===== DATASET ENTRIES =====

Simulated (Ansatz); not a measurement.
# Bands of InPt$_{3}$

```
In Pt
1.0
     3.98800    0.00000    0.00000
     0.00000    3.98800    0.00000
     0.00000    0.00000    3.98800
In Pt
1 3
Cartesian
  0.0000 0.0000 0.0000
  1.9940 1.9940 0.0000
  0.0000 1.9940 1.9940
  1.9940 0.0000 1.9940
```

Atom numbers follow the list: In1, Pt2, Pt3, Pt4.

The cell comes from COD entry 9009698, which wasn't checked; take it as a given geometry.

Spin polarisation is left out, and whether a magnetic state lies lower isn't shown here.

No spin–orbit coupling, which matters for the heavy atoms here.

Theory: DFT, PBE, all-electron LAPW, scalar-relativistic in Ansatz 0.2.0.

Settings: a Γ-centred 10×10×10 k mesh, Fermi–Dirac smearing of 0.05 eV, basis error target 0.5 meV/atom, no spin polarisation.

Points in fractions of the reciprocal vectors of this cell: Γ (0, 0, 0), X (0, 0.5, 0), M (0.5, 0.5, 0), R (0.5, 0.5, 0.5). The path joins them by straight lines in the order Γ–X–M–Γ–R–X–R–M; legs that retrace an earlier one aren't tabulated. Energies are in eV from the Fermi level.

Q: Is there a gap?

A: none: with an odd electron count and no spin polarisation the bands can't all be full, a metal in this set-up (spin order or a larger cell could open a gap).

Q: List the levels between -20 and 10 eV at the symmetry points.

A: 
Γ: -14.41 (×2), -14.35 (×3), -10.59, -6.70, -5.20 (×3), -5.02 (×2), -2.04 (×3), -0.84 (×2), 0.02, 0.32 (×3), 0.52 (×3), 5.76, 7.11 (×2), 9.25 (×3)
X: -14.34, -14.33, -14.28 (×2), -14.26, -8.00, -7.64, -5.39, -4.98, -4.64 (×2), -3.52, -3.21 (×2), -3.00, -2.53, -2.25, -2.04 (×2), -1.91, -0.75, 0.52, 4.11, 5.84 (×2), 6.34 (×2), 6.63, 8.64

=====

ASSIGNED TASK:
Reproduce only the lines above spanning from the line containing "Settings: a Γ-centred" through the line containing "Γ: -14.41 (×2), -14.35", word for word.

TASK RESULT:
Settings: a Γ-centred 10×10×10 k mesh, Fermi–Dirac smearing of 0.05 eV, basis error target 0.5 meV/atom, no spin polarisation.

Points in fractions of the reciprocal vectors of this cell: Γ (0, 0, 0), X (0, 0.5, 0), M (0.5, 0.5, 0), R (0.5, 0.5, 0.5). The path joins them by straight lines in the order Γ–X–M–Γ–R–X–R–M; legs that retrace an earlier one aren't tabulated. Energies are in eV from the Fermi level.

Q: Is there a gap?

A: none: with an odd electron count and no spin polarisation the bands can't all be full, a metal in this set-up (spin order or a larger cell could open a gap).

Q: List the levels between -20 and 10 eV at the symmetry points.

A: 
Γ: -14.41 (×2), -14.35 (×3), -10.59, -6.70, -5.20 (×3), -5.02 (×2), -2.04 (×3), -0.84 (×2), 0.02, 0.32 (×3), 0.52 (×3), 5.76, 7.11 (×2), 9.25 (×3)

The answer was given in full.